Requirement
Everything from the first line of the entries below through the line holding "Al is run at" must be printed exactly as written.

↓
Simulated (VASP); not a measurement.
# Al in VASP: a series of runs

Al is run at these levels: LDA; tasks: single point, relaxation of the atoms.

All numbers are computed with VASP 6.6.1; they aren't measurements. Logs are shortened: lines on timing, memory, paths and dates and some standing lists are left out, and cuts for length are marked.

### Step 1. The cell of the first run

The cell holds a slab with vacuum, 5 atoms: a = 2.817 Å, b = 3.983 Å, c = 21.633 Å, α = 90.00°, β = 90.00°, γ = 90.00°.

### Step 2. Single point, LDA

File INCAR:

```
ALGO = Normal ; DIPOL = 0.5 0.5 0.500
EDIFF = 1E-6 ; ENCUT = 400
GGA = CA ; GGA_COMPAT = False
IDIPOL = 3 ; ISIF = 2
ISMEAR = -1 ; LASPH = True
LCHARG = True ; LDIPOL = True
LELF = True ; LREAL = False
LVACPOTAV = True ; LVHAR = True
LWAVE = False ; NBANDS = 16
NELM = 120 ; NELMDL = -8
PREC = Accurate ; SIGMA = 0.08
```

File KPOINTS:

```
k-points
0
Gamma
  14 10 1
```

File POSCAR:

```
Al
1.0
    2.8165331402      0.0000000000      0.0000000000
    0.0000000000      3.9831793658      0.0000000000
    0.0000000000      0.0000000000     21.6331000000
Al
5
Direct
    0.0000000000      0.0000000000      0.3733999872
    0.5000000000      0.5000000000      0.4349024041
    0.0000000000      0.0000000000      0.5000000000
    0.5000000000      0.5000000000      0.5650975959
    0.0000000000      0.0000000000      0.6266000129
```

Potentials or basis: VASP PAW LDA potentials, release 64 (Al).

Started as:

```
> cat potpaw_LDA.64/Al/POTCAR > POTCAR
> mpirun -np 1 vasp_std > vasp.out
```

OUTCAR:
↑

Task response
Simulated (VASP); not a measurement.
# Al in VASP: a series of runs

Al is run at these levels: LDA; tasks: single point, relaxation of the atoms.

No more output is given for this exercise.